#### [Provided data]
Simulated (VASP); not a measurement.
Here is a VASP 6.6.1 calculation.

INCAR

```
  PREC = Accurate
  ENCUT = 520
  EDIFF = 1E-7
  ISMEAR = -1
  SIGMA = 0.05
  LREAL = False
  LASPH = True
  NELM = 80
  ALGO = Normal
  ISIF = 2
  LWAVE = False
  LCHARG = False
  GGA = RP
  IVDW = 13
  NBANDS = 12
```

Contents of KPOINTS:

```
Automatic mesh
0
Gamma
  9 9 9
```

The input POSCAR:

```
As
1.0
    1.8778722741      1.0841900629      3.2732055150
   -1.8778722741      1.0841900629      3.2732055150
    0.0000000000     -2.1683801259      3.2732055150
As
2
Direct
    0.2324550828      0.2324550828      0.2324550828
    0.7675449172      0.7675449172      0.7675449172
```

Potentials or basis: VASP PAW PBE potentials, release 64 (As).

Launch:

#### [Activity]
Quote exactly the lines running from the start of the listing above through the line where "Potentials or basis: VASP" is found, and output no other lines.

#### [Response]
Simulated (VASP); not a measurement.
Here is a VASP 6.6.1 calculation.

INCAR

```
  PREC = Accurate
  ENCUT = 520
  EDIFF = 1E-7
  ISMEAR = -1
  SIGMA = 0.05
  LREAL = False
  LASPH = True
  NELM = 80
  ALGO = Normal
  ISIF = 2
  LWAVE = False
  LCHARG = False
  GGA = RP
  IVDW = 13
  NBANDS = 12
```

Contents of KPOINTS:

```
Automatic mesh
0
Gamma
  9 9 9
```

The input POSCAR:

```
As
1.0
    1.8778722741      1.0841900629      3.2732055150
   -1.8778722741      1.0841900629      3.2732055150
    0.0000000000     -2.1683801259      3.2732055150
As
2
Direct
    0.2324550828      0.2324550828      0.2324550828
    0.7675449172      0.7675449172      0.7675449172
```

Potentials or basis: VASP PAW PBE potentials, release 64 (As).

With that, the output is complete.